EXTRACTED INFORMATION

^^^^

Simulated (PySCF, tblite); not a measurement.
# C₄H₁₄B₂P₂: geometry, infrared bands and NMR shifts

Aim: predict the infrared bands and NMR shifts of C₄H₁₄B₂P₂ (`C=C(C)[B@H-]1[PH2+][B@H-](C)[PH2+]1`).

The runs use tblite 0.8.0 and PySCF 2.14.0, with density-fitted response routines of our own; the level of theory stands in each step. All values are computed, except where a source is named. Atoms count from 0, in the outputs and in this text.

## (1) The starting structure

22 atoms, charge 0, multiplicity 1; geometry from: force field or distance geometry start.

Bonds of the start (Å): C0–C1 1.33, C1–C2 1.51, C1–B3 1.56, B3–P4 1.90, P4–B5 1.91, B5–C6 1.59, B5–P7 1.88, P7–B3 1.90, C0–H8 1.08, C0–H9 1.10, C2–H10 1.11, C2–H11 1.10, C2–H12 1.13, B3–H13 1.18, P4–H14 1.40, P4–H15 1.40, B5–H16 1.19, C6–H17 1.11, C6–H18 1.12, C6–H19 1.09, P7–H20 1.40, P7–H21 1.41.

^^^^

ASSIGNMENT
The material above should be retyped in full, exactly as given.

TASK OUTPUT
Simulated (PySCF, tblite); not a measurement.
# C₄H₁₄B₂P₂: geometry, infrared bands and NMR shifts

Aim: predict the infrared bands and NMR shifts of C₄H₁₄B₂P₂ (`C=C(C)[B@H-]1[PH2+][B@H-](C)[PH2+]1`).

The runs use tblite 0.8.0 and PySCF 2.14.0, with density-fitted response routines of our own; the level of theory stands in each step. All values are computed, except where a source is named. Atoms count from 0, in the outputs and in this text.

## (1) The starting structure

22 atoms, charge 0, multiplicity 1; geometry from: force field or distance geometry start.

Bonds of the start (Å): C0–C1 1.33, C1–C2 1.51, C1–B3 1.56, B3–P4 1.90, P4–B5 1.91, B5–C6 1.59, B5–P7 1.88, P7–B3 1.90, C0–H8 1.08, C0–H9 1.10, C2–H10 1.11, C2–H11 1.10, C2–H12 1.13, B3–H13 1.18, P4–H14 1.40, P4–H15 1.40, B5–H16 1.19, C6–H17 1.11, C6–H18 1.12, C6–H19 1.09, P7–H20 1.40, P7–H21 1.41.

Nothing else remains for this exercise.